Supplied entries:

==*==

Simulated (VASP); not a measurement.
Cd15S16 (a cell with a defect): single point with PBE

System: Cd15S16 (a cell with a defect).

==*==

Work request: Reproduce only what lies between the start of the listing above and the end of the line containing "Cd15S16 (a cell with a defect): single", keeping every line exact.

Response box:
Simulated (VASP); not a measurement.
Cd15S16 (a cell with a defect): single point with PBE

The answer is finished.